__Records shown__
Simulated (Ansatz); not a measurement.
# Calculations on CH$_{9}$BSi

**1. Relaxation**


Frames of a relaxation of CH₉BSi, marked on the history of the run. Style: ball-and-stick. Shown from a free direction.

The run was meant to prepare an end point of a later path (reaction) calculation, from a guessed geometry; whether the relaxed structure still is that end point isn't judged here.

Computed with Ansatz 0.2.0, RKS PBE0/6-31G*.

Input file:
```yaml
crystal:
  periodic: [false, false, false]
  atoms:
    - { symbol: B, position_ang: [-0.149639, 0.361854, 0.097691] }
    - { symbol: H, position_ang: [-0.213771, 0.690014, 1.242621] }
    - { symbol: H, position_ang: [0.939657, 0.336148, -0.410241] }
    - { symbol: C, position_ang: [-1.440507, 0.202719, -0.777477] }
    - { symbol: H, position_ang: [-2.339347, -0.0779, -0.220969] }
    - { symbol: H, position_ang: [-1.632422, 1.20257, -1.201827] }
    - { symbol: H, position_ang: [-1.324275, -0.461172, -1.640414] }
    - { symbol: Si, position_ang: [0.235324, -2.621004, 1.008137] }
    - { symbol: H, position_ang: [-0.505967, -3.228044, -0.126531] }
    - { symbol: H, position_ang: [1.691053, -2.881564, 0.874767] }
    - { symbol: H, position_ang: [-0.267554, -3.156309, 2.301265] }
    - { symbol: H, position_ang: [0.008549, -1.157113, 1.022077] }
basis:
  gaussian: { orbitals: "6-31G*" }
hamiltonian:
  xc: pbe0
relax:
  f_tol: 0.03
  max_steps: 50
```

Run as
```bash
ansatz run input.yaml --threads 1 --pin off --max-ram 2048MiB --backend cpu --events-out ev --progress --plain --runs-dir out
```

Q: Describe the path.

__Task item__
Using the material above, quote the first line and each line after it, stopping at and including the line that holds "Frames of a".

__Task answer__
Simulated (Ansatz); not a measurement.
# Calculations on CH$_{9}$BSi

**1. Relaxation**


Frames of a relaxation of CH₉BSi, marked on the history of the run. Style: ball-and-stick. Shown from a free direction.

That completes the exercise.